> [Work request]: No record may be omitted; give all of them again exactly.

-- Stored data follows --
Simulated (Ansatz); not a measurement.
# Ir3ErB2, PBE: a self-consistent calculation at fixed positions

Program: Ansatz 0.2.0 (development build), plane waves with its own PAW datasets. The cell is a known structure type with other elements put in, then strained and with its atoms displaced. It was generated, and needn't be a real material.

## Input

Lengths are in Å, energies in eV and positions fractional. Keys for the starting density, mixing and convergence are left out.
-- Stored data concluded --

> [Written answer]:
Simulated (Ansatz); not a measurement.
# Ir3ErB2, PBE: a self-consistent calculation at fixed positions

Program: Ansatz 0.2.0 (development build), plane waves with its own PAW datasets. The cell is a known structure type with other elements put in, then strained and with its atoms displaced. It was generated, and needn't be a real material.

## Input

Lengths are in Å, energies in eV and positions fractional. Keys for the starting density, mixing and convergence are left out.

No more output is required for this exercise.